*WORK INSTRUCTION*:
For this exercise, set down all the records exactly as given.

*DATA EXTRACTS*:
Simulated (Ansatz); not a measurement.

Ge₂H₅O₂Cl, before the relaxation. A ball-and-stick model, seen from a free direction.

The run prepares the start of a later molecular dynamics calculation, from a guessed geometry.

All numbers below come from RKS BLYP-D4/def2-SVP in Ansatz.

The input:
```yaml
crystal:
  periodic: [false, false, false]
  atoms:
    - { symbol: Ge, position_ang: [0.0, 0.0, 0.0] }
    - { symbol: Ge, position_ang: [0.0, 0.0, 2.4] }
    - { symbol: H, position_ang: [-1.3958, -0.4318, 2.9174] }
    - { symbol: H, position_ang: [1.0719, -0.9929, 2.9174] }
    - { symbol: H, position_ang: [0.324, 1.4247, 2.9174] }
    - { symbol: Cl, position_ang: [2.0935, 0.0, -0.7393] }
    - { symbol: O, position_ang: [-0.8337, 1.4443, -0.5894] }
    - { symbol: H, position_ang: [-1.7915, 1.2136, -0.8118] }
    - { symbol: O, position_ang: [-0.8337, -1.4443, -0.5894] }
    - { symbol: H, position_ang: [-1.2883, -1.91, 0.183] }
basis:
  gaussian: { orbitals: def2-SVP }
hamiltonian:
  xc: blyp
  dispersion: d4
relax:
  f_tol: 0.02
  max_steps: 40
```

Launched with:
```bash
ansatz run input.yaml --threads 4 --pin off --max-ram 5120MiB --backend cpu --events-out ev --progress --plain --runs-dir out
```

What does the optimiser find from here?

*EXPECTED ANSWER*:
Simulated (Ansatz); not a measurement.

Ge₂H₅O₂Cl, before the relaxation. A ball-and-stick model, seen from a free direction.

The run prepares the start of a later molecular dynamics calculation, from a guessed geometry.

All numbers below come from RKS BLYP-D4/def2-SVP in Ansatz.

The input:
```yaml
crystal:
  periodic: [false, false, false]
  atoms:
    - { symbol: Ge, position_ang: [0.0, 0.0, 0.0] }
    - { symbol: Ge, position_ang: [0.0, 0.0, 2.4] }
    - { symbol: H, position_ang: [-1.3958, -0.4318, 2.9174] }
    - { symbol: H, position_ang: [1.0719, -0.9929, 2.9174] }
    - { symbol: H, position_ang: [0.324, 1.4247, 2.9174] }
    - { symbol: Cl, position_ang: [2.0935, 0.0, -0.7393] }
    - { symbol: O, position_ang: [-0.8337, 1.4443, -0.5894] }
    - { symbol: H, position_ang: [-1.7915, 1.2136, -0.8118] }
    - { symbol: O, position_ang: [-0.8337, -1.4443, -0.5894] }
    - { symbol: H, position_ang: [-1.2883, -1.91, 0.183] }
basis:
  gaussian: { orbitals: def2-SVP }
hamiltonian:
  xc: blyp
  dispersion: d4
relax:
  f_tol: 0.02
  max_steps: 40
```

Launched with:
```bash
ansatz run input.yaml --threads 4 --pin off --max-ram 5120MiB --backend cpu --events-out ev --progress --plain --runs-dir out
```

What does the optimiser find from here?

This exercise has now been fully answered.